§ **Data shown**
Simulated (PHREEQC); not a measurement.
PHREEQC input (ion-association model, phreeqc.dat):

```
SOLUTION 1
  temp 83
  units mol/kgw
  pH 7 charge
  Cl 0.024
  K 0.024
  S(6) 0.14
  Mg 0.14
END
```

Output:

§ **Work request**
All of the data shown above should be printed exactly as given.

§ **Exercise result**
Simulated (PHREEQC); not a measurement.
PHREEQC input (ion-association model, phreeqc.dat):

```
SOLUTION 1
  temp 83
  units mol/kgw
  pH 7 charge
  Cl 0.024
  K 0.024
  S(6) 0.14
  Mg 0.14
END
```

Output:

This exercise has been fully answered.